**EXERCISE**
Write out the entries below exactly, from the first line to the one with "The structure was", both ends included.

**ENTRIES SUPPLIED**
-=-=-

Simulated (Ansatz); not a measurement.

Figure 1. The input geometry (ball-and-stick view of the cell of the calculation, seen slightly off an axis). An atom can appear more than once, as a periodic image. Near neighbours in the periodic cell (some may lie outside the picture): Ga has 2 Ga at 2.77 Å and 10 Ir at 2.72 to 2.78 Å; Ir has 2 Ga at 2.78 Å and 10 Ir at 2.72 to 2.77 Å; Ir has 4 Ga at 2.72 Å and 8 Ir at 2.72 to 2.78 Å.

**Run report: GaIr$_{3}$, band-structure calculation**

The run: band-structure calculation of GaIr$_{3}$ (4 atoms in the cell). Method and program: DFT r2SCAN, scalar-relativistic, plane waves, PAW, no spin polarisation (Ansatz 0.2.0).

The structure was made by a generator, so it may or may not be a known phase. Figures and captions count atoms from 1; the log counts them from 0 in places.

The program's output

-=-=-

**EXPECTED ANSWER**
Simulated (Ansatz); not a measurement.

Figure 1. The input geometry (ball-and-stick view of the cell of the calculation, seen slightly off an axis). An atom can appear more than once, as a periodic image. Near neighbours in the periodic cell (some may lie outside the picture): Ga has 2 Ga at 2.77 Å and 10 Ir at 2.72 to 2.78 Å; Ir has 2 Ga at 2.78 Å and 10 Ir at 2.72 to 2.77 Å; Ir has 4 Ga at 2.72 Å and 8 Ir at 2.72 to 2.78 Å.

**Run report: GaIr$_{3}$, band-structure calculation**

The run: band-structure calculation of GaIr$_{3}$ (4 atoms in the cell). Method and program: DFT r2SCAN, scalar-relativistic, plane waves, PAW, no spin polarisation (Ansatz 0.2.0).

The structure was made by a generator, so it may or may not be a known phase. Figures and captions count atoms from 1; the log counts them from 0 in places.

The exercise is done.